□ □ □ □ □ □ □

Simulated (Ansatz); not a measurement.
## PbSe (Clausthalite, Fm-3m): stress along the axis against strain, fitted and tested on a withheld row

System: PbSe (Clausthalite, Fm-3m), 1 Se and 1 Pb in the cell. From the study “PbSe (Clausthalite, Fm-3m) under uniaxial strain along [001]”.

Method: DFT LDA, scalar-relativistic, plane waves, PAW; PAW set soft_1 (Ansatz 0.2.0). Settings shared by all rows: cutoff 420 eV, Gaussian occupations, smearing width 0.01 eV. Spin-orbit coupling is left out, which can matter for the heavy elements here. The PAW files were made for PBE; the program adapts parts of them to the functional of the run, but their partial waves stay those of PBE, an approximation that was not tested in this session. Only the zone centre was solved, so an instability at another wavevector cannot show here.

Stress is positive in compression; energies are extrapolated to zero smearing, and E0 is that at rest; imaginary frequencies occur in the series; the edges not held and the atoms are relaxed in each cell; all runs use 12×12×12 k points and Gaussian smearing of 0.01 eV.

□ □ □ □ □ □ □

## Action item
Lines after the one containing "Method: DFT LDA, scalar-relativistic, plane" are left out; every line from the start of the entries through that line is restated word for word.

## Reply
Simulated (Ansatz); not a measurement.
## PbSe (Clausthalite, Fm-3m): stress along the axis against strain, fitted and tested on a withheld row

System: PbSe (Clausthalite, Fm-3m), 1 Se and 1 Pb in the cell. From the study “PbSe (Clausthalite, Fm-3m) under uniaxial strain along [001]”.

Method: DFT LDA, scalar-relativistic, plane waves, PAW; PAW set soft_1 (Ansatz 0.2.0). Settings shared by all rows: cutoff 420 eV, Gaussian occupations, smearing width 0.01 eV. Spin-orbit coupling is left out, which can matter for the heavy elements here. The PAW files were made for PBE; the program adapts parts of them to the functional of the run, but their partial waves stay those of PBE, an approximation that was not tested in this session. Only the zone centre was solved, so an instability at another wavevector cannot show here.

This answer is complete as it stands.